**Requirement:**
Take the data below. Output it exactly from its first line through the line containing "(eV) | none |".

**Record extracts:**
= = = = =
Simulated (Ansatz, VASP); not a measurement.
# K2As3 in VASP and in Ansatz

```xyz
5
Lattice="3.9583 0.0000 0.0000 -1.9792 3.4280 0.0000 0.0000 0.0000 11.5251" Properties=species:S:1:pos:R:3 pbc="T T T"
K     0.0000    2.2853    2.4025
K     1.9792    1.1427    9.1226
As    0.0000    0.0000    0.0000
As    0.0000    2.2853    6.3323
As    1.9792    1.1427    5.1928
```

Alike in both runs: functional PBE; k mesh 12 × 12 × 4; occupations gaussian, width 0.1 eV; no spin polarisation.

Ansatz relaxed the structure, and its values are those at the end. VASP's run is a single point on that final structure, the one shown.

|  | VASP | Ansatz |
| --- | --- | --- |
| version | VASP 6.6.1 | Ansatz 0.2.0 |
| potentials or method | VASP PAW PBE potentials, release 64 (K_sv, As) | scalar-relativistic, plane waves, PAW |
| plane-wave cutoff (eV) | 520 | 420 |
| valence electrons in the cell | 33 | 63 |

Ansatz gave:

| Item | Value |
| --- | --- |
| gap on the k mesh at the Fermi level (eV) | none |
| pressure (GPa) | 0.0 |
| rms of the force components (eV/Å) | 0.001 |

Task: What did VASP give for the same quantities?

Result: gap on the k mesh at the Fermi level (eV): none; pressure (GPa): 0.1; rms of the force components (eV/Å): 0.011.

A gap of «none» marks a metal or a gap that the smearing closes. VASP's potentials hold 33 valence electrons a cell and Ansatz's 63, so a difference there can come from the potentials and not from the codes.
= = = = =

**Exercise result:**
Simulated (Ansatz, VASP); not a measurement.
# K2As3 in VASP and in Ansatz

```xyz
5
Lattice="3.9583 0.0000 0.0000 -1.9792 3.4280 0.0000 0.0000 0.0000 11.5251" Properties=species:S:1:pos:R:3 pbc="T T T"
K     0.0000    2.2853    2.4025
K     1.9792    1.1427    9.1226
As    0.0000    0.0000    0.0000
As    0.0000    2.2853    6.3323
As    1.9792    1.1427    5.1928
```

Alike in both runs: functional PBE; k mesh 12 × 12 × 4; occupations gaussian, width 0.1 eV; no spin polarisation.

Ansatz relaxed the structure, and its values are those at the end. VASP's run is a single point on that final structure, the one shown.

|  | VASP | Ansatz |
| --- | --- | --- |
| version | VASP 6.6.1 | Ansatz 0.2.0 |
| potentials or method | VASP PAW PBE potentials, release 64 (K_sv, As) | scalar-relativistic, plane waves, PAW |
| plane-wave cutoff (eV) | 520 | 420 |
| valence electrons in the cell | 33 | 63 |

Ansatz gave:

| Item | Value |
| --- | --- |
| gap on the k mesh at the Fermi level (eV) | none |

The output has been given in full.